* _Work task_: What do the lines say from the start of the entries through the one containing "-6.31 | 3.43 |"? Repeat them exactly.

* _Dataset_:
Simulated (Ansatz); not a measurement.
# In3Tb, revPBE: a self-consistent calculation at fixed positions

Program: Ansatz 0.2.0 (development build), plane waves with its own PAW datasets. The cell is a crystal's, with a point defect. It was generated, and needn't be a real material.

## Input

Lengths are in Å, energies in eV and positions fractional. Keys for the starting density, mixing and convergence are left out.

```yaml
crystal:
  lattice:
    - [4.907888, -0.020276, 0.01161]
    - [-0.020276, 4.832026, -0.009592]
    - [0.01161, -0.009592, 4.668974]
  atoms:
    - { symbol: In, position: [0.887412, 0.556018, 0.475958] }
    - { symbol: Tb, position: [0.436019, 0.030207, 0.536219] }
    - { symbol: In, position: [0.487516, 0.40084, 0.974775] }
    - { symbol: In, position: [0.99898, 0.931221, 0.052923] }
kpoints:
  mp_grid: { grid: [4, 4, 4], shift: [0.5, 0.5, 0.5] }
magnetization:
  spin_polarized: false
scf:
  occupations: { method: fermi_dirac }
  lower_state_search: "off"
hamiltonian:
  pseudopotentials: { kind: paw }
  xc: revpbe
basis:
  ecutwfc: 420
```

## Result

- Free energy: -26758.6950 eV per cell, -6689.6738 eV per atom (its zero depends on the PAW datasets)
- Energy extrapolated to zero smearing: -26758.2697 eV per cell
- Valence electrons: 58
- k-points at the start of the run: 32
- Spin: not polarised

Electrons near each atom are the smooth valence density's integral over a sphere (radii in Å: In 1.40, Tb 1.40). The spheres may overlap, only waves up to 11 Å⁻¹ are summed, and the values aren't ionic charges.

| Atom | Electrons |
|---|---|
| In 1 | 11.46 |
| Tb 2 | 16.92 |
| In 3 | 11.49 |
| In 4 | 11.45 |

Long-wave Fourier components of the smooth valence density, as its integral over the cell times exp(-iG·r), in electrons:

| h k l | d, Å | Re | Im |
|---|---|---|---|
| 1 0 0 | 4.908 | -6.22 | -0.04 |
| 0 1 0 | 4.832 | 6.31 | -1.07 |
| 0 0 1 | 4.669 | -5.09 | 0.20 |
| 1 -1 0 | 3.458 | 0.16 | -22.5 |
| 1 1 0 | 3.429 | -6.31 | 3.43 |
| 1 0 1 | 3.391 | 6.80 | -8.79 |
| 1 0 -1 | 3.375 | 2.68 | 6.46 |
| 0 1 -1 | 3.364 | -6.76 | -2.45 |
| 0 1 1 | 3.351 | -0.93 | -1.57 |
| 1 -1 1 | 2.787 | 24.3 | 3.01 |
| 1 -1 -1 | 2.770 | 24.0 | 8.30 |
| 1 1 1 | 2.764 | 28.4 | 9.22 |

* _Expected answer_:
Simulated (Ansatz); not a measurement.
# In3Tb, revPBE: a self-consistent calculation at fixed positions

Program: Ansatz 0.2.0 (development build), plane waves with its own PAW datasets. The cell is a crystal's, with a point defect. It was generated, and needn't be a real material.

## Input

Lengths are in Å, energies in eV and positions fractional. Keys for the starting density, mixing and convergence are left out.

```yaml
crystal:
  lattice:
    - [4.907888, -0.020276, 0.01161]
    - [-0.020276, 4.832026, -0.009592]
    - [0.01161, -0.009592, 4.668974]
  atoms:
    - { symbol: In, position: [0.887412, 0.556018, 0.475958] }
    - { symbol: Tb, position: [0.436019, 0.030207, 0.536219] }
    - { symbol: In, position: [0.487516, 0.40084, 0.974775] }
    - { symbol: In, position: [0.99898, 0.931221, 0.052923] }
kpoints:
  mp_grid: { grid: [4, 4, 4], shift: [0.5, 0.5, 0.5] }
magnetization:
  spin_polarized: false
scf:
  occupations: { method: fermi_dirac }
  lower_state_search: "off"
hamiltonian:
  pseudopotentials: { kind: paw }
  xc: revpbe
basis:
  ecutwfc: 420
```

## Result

- Free energy: -26758.6950 eV per cell, -6689.6738 eV per atom (its zero depends on the PAW datasets)
- Energy extrapolated to zero smearing: -26758.2697 eV per cell
- Valence electrons: 58
- k-points at the start of the run: 32
- Spin: not polarised

Electrons near each atom are the smooth valence density's integral over a sphere (radii in Å: In 1.40, Tb 1.40). The spheres may overlap, only waves up to 11 Å⁻¹ are summed, and the values aren't ionic charges.

| Atom | Electrons |
|---|---|
| In 1 | 11.46 |
| Tb 2 | 16.92 |
| In 3 | 11.49 |
| In 4 | 11.45 |

Long-wave Fourier components of the smooth valence density, as its integral over the cell times exp(-iG·r), in electrons:

| h k l | d, Å | Re | Im |
|---|---|---|---|
| 1 0 0 | 4.908 | -6.22 | -0.04 |
| 0 1 0 | 4.832 | 6.31 | -1.07 |
| 0 0 1 | 4.669 | -5.09 | 0.20 |
| 1 -1 0 | 3.458 | 0.16 | -22.5 |
| 1 1 0 | 3.429 | -6.31 | 3.43 |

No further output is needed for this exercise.